- **Provided data**
::::::::

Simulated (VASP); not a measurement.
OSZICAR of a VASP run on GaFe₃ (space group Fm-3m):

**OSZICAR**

::::::::

Set down the lines of the listing above verbatim, first line through the line containing "OSZICAR of a", inclusive; add no other lines.

Simulated (VASP); not a measurement.
OSZICAR of a VASP run on GaFe₃ (space group Fm-3m):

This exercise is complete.